#### [Requirement]
Having read the records, set them all down exactly as they appear.

#### [Available data]
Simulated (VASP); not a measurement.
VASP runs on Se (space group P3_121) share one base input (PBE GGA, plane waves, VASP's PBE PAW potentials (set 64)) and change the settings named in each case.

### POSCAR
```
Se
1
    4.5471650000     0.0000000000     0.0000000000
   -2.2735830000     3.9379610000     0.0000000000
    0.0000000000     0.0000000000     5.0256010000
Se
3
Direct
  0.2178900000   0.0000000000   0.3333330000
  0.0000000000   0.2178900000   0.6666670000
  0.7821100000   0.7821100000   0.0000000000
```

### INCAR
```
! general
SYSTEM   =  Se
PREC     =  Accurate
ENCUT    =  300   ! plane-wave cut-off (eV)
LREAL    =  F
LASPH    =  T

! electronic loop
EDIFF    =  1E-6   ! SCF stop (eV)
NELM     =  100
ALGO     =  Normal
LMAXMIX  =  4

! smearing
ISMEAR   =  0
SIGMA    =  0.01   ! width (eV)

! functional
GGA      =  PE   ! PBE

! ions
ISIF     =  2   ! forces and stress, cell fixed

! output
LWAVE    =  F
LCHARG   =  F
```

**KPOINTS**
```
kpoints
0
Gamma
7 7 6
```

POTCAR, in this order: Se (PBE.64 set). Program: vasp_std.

#### [Task answer]
Simulated (VASP); not a measurement.
VASP runs on Se (space group P3_121) share one base input (PBE GGA, plane waves, VASP's PBE PAW potentials (set 64)) and change the settings named in each case.

### POSCAR
```
Se
1
    4.5471650000     0.0000000000     0.0000000000
   -2.2735830000     3.9379610000     0.0000000000
    0.0000000000     0.0000000000     5.0256010000
Se
3
Direct
  0.2178900000   0.0000000000   0.3333330000
  0.0000000000   0.2178900000   0.6666670000
  0.7821100000   0.7821100000   0.0000000000
```

### INCAR
```
! general
SYSTEM   =  Se
PREC     =  Accurate
ENCUT    =  300   ! plane-wave cut-off (eV)
LREAL    =  F
LASPH    =  T

! electronic loop
EDIFF    =  1E-6   ! SCF stop (eV)
NELM     =  100
ALGO     =  Normal
LMAXMIX  =  4

! smearing
ISMEAR   =  0
SIGMA    =  0.01   ! width (eV)

! functional
GGA      =  PE   ! PBE

! ions
ISIF     =  2   ! forces and stress, cell fixed

! output
LWAVE    =  F
LCHARG   =  F
```

**KPOINTS**
```
kpoints
0
Gamma
7 7 6
```

POTCAR, in this order: Se (PBE.64 set). Program: vasp_std.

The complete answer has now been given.